_ _ _ _ _

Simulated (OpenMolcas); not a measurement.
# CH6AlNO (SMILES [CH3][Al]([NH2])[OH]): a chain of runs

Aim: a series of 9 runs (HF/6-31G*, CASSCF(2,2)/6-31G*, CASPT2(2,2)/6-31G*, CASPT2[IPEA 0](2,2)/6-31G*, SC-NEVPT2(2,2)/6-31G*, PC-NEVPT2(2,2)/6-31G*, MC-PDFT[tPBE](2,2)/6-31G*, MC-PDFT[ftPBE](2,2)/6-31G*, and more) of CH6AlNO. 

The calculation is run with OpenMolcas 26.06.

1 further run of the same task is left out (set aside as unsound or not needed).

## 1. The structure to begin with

_ _ _ _ _

Task item: Copy out the records once more. Match them exactly.

Task result:
Simulated (OpenMolcas); not a measurement.
# CH6AlNO (SMILES [CH3][Al]([NH2])[OH]): a chain of runs

Aim: a series of 9 runs (HF/6-31G*, CASSCF(2,2)/6-31G*, CASPT2(2,2)/6-31G*, CASPT2[IPEA 0](2,2)/6-31G*, SC-NEVPT2(2,2)/6-31G*, PC-NEVPT2(2,2)/6-31G*, MC-PDFT[tPBE](2,2)/6-31G*, MC-PDFT[ftPBE](2,2)/6-31G*, and more) of CH6AlNO. 

The calculation is run with OpenMolcas 26.06.

1 further run of the same task is left out (set aside as unsound or not needed).

## 1. The structure to begin with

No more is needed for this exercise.